### [Action item]
This task is to restate all of the entries exactly.

### [Data to examine]
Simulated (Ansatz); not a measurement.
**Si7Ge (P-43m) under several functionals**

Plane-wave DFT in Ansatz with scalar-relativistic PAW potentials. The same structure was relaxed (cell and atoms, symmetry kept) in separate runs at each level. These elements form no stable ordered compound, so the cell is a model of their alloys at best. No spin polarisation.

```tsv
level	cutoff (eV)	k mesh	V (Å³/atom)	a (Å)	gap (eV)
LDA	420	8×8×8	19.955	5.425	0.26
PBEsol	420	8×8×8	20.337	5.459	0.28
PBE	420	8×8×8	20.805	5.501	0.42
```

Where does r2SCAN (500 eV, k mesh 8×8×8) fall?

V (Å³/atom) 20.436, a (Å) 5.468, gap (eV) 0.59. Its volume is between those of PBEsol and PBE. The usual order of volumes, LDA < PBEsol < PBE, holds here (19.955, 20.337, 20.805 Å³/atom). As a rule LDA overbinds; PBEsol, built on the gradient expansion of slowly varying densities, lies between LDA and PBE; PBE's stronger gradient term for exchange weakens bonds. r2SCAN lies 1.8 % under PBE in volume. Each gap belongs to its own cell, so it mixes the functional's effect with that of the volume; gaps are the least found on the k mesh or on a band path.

### [Answer box]
Simulated (Ansatz); not a measurement.
**Si7Ge (P-43m) under several functionals**

Plane-wave DFT in Ansatz with scalar-relativistic PAW potentials. The same structure was relaxed (cell and atoms, symmetry kept) in separate runs at each level. These elements form no stable ordered compound, so the cell is a model of their alloys at best. No spin polarisation.

```tsv
level	cutoff (eV)	k mesh	V (Å³/atom)	a (Å)	gap (eV)
LDA	420	8×8×8	19.955	5.425	0.26
PBEsol	420	8×8×8	20.337	5.459	0.28
PBE	420	8×8×8	20.805	5.501	0.42
```

Where does r2SCAN (500 eV, k mesh 8×8×8) fall?

V (Å³/atom) 20.436, a (Å) 5.468, gap (eV) 0.59. Its volume is between those of PBEsol and PBE. The usual order of volumes, LDA < PBEsol < PBE, holds here (19.955, 20.337, 20.805 Å³/atom). As a rule LDA overbinds; PBEsol, built on the gradient expansion of slowly varying densities, lies between LDA and PBE; PBE's stronger gradient term for exchange weakens bonds. r2SCAN lies 1.8 % under PBE in volume. Each gap belongs to its own cell, so it mixes the functional's effect with that of the volume; gaps are the least found on the k mesh or on a band path.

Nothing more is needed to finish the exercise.